Top of Given data

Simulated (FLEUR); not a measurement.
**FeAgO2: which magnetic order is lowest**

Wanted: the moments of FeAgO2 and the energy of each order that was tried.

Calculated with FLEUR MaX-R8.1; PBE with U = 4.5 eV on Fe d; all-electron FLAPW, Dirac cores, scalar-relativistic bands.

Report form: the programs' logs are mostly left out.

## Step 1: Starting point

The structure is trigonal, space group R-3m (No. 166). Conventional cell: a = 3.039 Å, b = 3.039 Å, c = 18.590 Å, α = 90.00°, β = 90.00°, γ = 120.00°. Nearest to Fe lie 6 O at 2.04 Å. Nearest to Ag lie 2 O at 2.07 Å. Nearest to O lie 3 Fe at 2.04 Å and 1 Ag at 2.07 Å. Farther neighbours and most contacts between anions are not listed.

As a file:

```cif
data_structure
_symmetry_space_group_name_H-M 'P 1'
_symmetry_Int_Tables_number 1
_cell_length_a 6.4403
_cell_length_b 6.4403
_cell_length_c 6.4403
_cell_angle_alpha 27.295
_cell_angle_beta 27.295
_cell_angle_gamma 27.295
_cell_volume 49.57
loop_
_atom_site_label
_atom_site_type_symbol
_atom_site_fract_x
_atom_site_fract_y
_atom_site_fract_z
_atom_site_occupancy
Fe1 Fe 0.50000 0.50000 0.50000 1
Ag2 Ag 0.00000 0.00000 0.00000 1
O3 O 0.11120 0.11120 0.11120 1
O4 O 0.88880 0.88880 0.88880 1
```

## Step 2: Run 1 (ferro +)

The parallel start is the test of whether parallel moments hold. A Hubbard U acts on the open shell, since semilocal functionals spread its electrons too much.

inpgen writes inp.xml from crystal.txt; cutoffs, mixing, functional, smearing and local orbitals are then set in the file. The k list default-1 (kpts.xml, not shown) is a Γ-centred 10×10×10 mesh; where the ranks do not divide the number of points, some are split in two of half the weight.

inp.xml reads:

Bottom of Given data

Give back exactly the lines from the first line of the records through the line holding "## Step 1: Starting point", including both of those lines and leaving out all others.

● **Response**
Simulated (FLEUR); not a measurement.
**FeAgO2: which magnetic order is lowest**

Wanted: the moments of FeAgO2 and the energy of each order that was tried.

Calculated with FLEUR MaX-R8.1; PBE with U = 4.5 eV on Fe d; all-electron FLAPW, Dirac cores, scalar-relativistic bands.

Report form: the programs' logs are mostly left out.

## Step 1: Starting point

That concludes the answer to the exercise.